Information below:

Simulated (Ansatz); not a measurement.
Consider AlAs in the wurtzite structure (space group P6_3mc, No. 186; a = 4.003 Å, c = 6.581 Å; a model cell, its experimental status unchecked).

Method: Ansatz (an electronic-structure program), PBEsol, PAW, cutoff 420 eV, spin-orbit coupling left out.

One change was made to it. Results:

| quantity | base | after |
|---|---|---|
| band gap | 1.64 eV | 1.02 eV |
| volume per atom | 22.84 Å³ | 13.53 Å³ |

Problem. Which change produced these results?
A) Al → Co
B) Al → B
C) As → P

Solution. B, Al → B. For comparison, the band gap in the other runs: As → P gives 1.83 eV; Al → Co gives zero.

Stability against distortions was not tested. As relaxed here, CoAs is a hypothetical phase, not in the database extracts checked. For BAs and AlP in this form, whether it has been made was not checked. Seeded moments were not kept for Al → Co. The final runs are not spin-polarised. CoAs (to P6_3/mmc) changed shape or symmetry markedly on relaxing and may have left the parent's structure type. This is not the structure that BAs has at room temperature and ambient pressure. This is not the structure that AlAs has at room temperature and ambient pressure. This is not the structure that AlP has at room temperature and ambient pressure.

End of Information.

**Work request**
For the material above, produce a word-for-word copy.

**Answer box**
Simulated (Ansatz); not a measurement.
Consider AlAs in the wurtzite structure (space group P6_3mc, No. 186; a = 4.003 Å, c = 6.581 Å; a model cell, its experimental status unchecked).

Method: Ansatz (an electronic-structure program), PBEsol, PAW, cutoff 420 eV, spin-orbit coupling left out.

One change was made to it. Results:

| quantity | base | after |
|---|---|---|
| band gap | 1.64 eV | 1.02 eV |
| volume per atom | 22.84 Å³ | 13.53 Å³ |

Problem. Which change produced these results?
A) Al → Co
B) Al → B
C) As → P

Solution. B, Al → B. For comparison, the band gap in the other runs: As → P gives 1.83 eV; Al → Co gives zero.

Stability against distortions was not tested. As relaxed here, CoAs is a hypothetical phase, not in the database extracts checked. For BAs and AlP in this form, whether it has been made was not checked. Seeded moments were not kept for Al → Co. The final runs are not spin-polarised. CoAs (to P6_3/mmc) changed shape or symmetry markedly on relaxing and may have left the parent's structure type. This is not the structure that BAs has at room temperature and ambient pressure. This is not the structure that AlAs has at room temperature and ambient pressure. This is not the structure that AlP has at room temperature and ambient pressure.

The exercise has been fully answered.